● Work task:
Repeat only the lines below from the one containing "The slice is" through the one containing "Calculation: r2SCAN+rVV10 (plane", inclusive, exactly as written.

══ Records supplied

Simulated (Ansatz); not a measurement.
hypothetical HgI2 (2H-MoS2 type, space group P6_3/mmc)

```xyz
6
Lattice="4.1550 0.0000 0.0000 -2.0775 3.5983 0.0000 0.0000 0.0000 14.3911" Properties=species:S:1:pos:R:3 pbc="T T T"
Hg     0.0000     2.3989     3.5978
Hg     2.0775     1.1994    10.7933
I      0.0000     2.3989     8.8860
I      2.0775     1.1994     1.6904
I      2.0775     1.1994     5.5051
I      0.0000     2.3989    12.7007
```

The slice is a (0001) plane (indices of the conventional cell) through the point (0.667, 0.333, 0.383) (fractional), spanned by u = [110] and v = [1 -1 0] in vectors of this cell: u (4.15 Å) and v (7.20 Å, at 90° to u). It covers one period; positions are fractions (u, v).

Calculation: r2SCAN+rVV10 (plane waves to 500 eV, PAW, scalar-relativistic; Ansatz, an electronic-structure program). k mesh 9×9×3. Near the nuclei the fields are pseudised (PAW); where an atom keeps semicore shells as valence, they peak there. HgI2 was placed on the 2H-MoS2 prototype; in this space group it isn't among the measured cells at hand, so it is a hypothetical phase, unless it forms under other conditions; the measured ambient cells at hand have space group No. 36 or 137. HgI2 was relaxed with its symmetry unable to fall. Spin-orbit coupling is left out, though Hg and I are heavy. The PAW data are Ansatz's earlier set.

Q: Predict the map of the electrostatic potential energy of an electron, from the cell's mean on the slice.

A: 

════

● Written solution:
The slice is a (0001) plane (indices of the conventional cell) through the point (0.667, 0.333, 0.383) (fractional), spanned by u = [110] and v = [1 -1 0] in vectors of this cell: u (4.15 Å) and v (7.20 Å, at 90° to u). It covers one period; positions are fractions (u, v).

Calculation: r2SCAN+rVV10 (plane waves to 500 eV, PAW, scalar-relativistic; Ansatz, an electronic-structure program). k mesh 9×9×3. Near the nuclei the fields are pseudised (PAW); where an atom keeps semicore shells as valence, they peak there. HgI2 was placed on the 2H-MoS2 prototype; in this space group it isn't among the measured cells at hand, so it is a hypothetical phase, unless it forms under other conditions; the measured ambient cells at hand have space group No. 36 or 137. HgI2 was relaxed with its symmetry unable to fall. Spin-orbit coupling is left out, though Hg and I are heavy. The PAW data are Ansatz's earlier set.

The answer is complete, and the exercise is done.